▸ **Data extracts**:
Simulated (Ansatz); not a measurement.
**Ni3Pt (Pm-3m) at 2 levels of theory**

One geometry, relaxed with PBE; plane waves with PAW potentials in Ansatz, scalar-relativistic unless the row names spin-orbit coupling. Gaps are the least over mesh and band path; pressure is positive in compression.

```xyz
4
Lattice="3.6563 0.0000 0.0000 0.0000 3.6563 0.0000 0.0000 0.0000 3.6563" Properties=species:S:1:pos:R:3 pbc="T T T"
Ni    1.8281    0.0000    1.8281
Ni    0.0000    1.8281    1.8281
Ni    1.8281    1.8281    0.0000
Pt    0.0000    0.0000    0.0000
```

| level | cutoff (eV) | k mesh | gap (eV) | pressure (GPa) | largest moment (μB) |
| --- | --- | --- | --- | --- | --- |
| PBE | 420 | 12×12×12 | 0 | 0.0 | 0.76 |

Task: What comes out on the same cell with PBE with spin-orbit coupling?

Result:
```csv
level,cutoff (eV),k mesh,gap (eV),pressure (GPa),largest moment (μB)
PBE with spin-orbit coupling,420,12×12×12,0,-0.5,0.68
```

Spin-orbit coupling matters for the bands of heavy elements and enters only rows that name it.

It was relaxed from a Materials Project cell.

▸ **Work order**: Write down again the exact lines running from the beginning of the data to the line containing "0.0 | 0.76 |", with both ends included.

▸ **Response**:
Simulated (Ansatz); not a measurement.
**Ni3Pt (Pm-3m) at 2 levels of theory**

One geometry, relaxed with PBE; plane waves with PAW potentials in Ansatz, scalar-relativistic unless the row names spin-orbit coupling. Gaps are the least over mesh and band path; pressure is positive in compression.

```xyz
4
Lattice="3.6563 0.0000 0.0000 0.0000 3.6563 0.0000 0.0000 0.0000 3.6563" Properties=species:S:1:pos:R:3 pbc="T T T"
Ni    1.8281    0.0000    1.8281
Ni    0.0000    1.8281    1.8281
Ni    1.8281    1.8281    0.0000
Pt    0.0000    0.0000    0.0000
```

| level | cutoff (eV) | k mesh | gap (eV) | pressure (GPa) | largest moment (μB) |
| --- | --- | --- | --- | --- | --- |
| PBE | 420 | 12×12×12 | 0 | 0.0 | 0.76 |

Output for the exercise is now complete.